| Work instruction |
All lines of the material should be given again exactly.

| Data |
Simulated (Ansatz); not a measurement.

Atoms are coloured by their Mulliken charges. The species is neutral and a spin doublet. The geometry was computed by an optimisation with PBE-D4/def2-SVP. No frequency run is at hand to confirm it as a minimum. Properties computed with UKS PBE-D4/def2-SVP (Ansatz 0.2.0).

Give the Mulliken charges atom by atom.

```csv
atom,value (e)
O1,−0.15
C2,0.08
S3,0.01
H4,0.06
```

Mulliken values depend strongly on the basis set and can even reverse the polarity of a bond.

| Exercise result |
Simulated (Ansatz); not a measurement.

Atoms are coloured by their Mulliken charges. The species is neutral and a spin doublet. The geometry was computed by an optimisation with PBE-D4/def2-SVP. No frequency run is at hand to confirm it as a minimum. Properties computed with UKS PBE-D4/def2-SVP (Ansatz 0.2.0).

Give the Mulliken charges atom by atom.

```csv
atom,value (e)
O1,−0.15
C2,0.08
S3,0.01
H4,0.06
```

Mulliken values depend strongly on the basis set and can even reverse the polarity of a bond.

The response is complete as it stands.